*** MATERIAL SHOWN Section Begins ***

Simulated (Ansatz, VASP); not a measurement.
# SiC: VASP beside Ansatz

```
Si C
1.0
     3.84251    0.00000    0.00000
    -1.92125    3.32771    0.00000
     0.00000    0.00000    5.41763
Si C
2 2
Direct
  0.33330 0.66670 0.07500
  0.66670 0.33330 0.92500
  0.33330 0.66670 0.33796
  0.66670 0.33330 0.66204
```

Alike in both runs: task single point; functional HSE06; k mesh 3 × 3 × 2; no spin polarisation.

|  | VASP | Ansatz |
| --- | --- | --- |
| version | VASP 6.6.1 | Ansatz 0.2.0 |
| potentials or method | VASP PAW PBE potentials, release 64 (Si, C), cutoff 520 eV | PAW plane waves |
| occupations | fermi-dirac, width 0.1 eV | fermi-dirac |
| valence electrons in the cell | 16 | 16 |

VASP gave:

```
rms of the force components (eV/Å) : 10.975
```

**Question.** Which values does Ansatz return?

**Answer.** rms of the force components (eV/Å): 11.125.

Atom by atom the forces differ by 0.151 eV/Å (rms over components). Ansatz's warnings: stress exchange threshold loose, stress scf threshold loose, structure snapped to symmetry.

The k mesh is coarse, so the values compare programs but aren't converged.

*** MATERIAL SHOWN Section Ends ***

## ASSIGNED TASK
Your answer should be the lines of the listing above between the line holding "does Ansatz return?" and the line holding "Atom by atom", inclusive, restated word for word and alone.

## WRITTEN ANSWER
**Question.** Which values does Ansatz return?

**Answer.** rms of the force components (eV/Å): 11.125.

Atom by atom the forces differ by 0.151 eV/Å (rms over components). Ansatz's warnings: stress exchange threshold loose, stress scf threshold loose, structure snapped to symmetry.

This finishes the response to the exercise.